* Action item *
Quote the full listing word for word.

* Provided material *
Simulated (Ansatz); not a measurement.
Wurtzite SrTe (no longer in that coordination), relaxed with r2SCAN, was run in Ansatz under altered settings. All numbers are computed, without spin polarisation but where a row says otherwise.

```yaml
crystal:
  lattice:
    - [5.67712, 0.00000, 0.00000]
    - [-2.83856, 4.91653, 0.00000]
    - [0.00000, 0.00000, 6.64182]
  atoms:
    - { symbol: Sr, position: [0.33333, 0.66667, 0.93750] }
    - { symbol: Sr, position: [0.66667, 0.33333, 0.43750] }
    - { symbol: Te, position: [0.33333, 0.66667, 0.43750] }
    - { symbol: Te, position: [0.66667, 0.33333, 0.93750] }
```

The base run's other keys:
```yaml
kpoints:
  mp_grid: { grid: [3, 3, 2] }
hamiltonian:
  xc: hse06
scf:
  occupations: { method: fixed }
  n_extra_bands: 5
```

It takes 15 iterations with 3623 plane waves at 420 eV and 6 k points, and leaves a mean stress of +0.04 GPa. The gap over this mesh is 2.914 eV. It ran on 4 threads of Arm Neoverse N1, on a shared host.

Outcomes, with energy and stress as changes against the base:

* Answer section *
Simulated (Ansatz); not a measurement.
Wurtzite SrTe (no longer in that coordination), relaxed with r2SCAN, was run in Ansatz under altered settings. All numbers are computed, without spin polarisation but where a row says otherwise.

```yaml
crystal:
  lattice:
    - [5.67712, 0.00000, 0.00000]
    - [-2.83856, 4.91653, 0.00000]
    - [0.00000, 0.00000, 6.64182]
  atoms:
    - { symbol: Sr, position: [0.33333, 0.66667, 0.93750] }
    - { symbol: Sr, position: [0.66667, 0.33333, 0.43750] }
    - { symbol: Te, position: [0.33333, 0.66667, 0.43750] }
    - { symbol: Te, position: [0.66667, 0.33333, 0.93750] }
```

The base run's other keys:
```yaml
kpoints:
  mp_grid: { grid: [3, 3, 2] }
hamiltonian:
  xc: hse06
scf:
  occupations: { method: fixed }
  n_extra_bands: 5
```

It takes 15 iterations with 3623 plane waves at 420 eV and 6 k points, and leaves a mean stress of +0.04 GPa. The gap over this mesh is 2.914 eV. It ran on 4 threads of Arm Neoverse N1, on a shared host.

Outcomes, with energy and stress as changes against the base:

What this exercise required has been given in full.